WORK INSTRUCTION →
Each record must appear in the answer exactly as given.

▬▬▬▬▬▬▬▬▬▬

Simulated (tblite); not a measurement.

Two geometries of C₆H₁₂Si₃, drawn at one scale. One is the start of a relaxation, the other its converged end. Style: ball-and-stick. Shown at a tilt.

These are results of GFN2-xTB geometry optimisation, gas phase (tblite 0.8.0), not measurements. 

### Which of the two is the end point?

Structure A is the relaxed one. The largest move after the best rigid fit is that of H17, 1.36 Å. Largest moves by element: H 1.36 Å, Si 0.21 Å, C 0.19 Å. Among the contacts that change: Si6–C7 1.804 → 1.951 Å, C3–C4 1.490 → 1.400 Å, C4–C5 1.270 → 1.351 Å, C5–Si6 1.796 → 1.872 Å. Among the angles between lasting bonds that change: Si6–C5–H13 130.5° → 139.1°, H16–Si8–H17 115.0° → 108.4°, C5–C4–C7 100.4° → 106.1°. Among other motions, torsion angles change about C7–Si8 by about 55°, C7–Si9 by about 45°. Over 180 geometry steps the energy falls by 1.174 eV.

▬▬▬▬▬▬▬▬▬▬

WRITTEN SOLUTION →
Simulated (tblite); not a measurement.

Two geometries of C₆H₁₂Si₃, drawn at one scale. One is the start of a relaxation, the other its converged end. Style: ball-and-stick. Shown at a tilt.

These are results of GFN2-xTB geometry optimisation, gas phase (tblite 0.8.0), not measurements. 

### Which of the two is the end point?

Structure A is the relaxed one. The largest move after the best rigid fit is that of H17, 1.36 Å. Largest moves by element: H 1.36 Å, Si 0.21 Å, C 0.19 Å. Among the contacts that change: Si6–C7 1.804 → 1.951 Å, C3–C4 1.490 → 1.400 Å, C4–C5 1.270 → 1.351 Å, C5–Si6 1.796 → 1.872 Å. Among the angles between lasting bonds that change: Si6–C5–H13 130.5° → 139.1°, H16–Si8–H17 115.0° → 108.4°, C5–C4–C7 100.4° → 106.1°. Among other motions, torsion angles change about C7–Si8 by about 55°, C7–Si9 by about 45°. Over 180 geometry steps the energy falls by 1.174 eV.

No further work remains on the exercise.